:: REQUIREMENT ::
Every line from the beginning of the records below up to the one holding "Single point, PBE**" should be quoted exactly; leave out the rest.

:: EXCERPTED RECORDS ::
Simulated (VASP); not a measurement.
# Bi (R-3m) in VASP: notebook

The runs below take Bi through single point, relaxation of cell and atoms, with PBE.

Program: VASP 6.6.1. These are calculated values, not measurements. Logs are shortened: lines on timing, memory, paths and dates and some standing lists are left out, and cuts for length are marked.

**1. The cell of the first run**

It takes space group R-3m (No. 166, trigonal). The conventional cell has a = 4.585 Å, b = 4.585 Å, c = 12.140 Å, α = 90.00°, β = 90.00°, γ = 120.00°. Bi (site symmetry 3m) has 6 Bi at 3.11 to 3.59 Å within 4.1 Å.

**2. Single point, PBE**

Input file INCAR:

:: EXERCISE RESPONSE ::
Simulated (VASP); not a measurement.
# Bi (R-3m) in VASP: notebook

The runs below take Bi through single point, relaxation of cell and atoms, with PBE.

Program: VASP 6.6.1. These are calculated values, not measurements. Logs are shortened: lines on timing, memory, paths and dates and some standing lists are left out, and cuts for length are marked.

**1. The cell of the first run**

It takes space group R-3m (No. 166, trigonal). The conventional cell has a = 4.585 Å, b = 4.585 Å, c = 12.140 Å, α = 90.00°, β = 90.00°, γ = 120.00°. Bi (site symmetry 3m) has 6 Bi at 3.11 to 3.59 Å within 4.1 Å.

**2. Single point, PBE**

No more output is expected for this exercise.